::::::::
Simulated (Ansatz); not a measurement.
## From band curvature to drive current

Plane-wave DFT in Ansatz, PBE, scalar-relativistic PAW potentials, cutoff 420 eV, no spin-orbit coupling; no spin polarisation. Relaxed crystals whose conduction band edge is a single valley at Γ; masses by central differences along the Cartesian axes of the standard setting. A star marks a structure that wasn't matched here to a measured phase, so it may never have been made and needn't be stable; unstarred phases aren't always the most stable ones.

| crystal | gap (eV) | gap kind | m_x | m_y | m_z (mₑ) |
::::::::

Activity:
Would you print all of the material above exactly as written?

Task answer:
Simulated (Ansatz); not a measurement.
## From band curvature to drive current

Plane-wave DFT in Ansatz, PBE, scalar-relativistic PAW potentials, cutoff 420 eV, no spin-orbit coupling; no spin polarisation. Relaxed crystals whose conduction band edge is a single valley at Γ; masses by central differences along the Cartesian axes of the standard setting. A star marks a structure that wasn't matched here to a measured phase, so it may never have been made and needn't be stable; unstarred phases aren't always the most stable ones.

| crystal | gap (eV) | gap kind | m_x | m_y | m_z (mₑ) |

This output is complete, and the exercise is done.